• Supplied data
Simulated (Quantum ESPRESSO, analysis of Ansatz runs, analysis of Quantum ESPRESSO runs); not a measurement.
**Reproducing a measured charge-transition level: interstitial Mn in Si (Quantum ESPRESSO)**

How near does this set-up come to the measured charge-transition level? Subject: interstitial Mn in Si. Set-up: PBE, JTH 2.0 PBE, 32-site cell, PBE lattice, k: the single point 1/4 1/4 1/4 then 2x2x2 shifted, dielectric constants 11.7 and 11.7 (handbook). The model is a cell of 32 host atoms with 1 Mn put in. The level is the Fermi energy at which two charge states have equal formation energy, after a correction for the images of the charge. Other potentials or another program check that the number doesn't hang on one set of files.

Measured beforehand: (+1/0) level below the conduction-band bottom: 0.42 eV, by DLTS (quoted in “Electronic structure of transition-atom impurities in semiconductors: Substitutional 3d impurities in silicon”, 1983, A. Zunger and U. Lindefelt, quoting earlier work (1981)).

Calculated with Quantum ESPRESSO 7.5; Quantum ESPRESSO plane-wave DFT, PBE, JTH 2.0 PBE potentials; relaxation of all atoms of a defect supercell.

• Activity
Give back exactly the lines above starting at the line where "Si (Quantum ESPRESSO)**" appears and ending at the line where "Measured beforehand: (+1/0)" appears, both included, with no other lines.

• Exercise output
**Reproducing a measured charge-transition level: interstitial Mn in Si (Quantum ESPRESSO)**

How near does this set-up come to the measured charge-transition level? Subject: interstitial Mn in Si. Set-up: PBE, JTH 2.0 PBE, 32-site cell, PBE lattice, k: the single point 1/4 1/4 1/4 then 2x2x2 shifted, dielectric constants 11.7 and 11.7 (handbook). The model is a cell of 32 host atoms with 1 Mn put in. The level is the Fermi energy at which two charge states have equal formation energy, after a correction for the images of the charge. Other potentials or another program check that the number doesn't hang on one set of files.

Measured beforehand: (+1/0) level below the conduction-band bottom: 0.42 eV, by DLTS (quoted in “Electronic structure of transition-atom impurities in semiconductors: Substitutional 3d impurities in silicon”, 1983, A. Zunger and U. Lindefelt, quoting earlier work (1981)).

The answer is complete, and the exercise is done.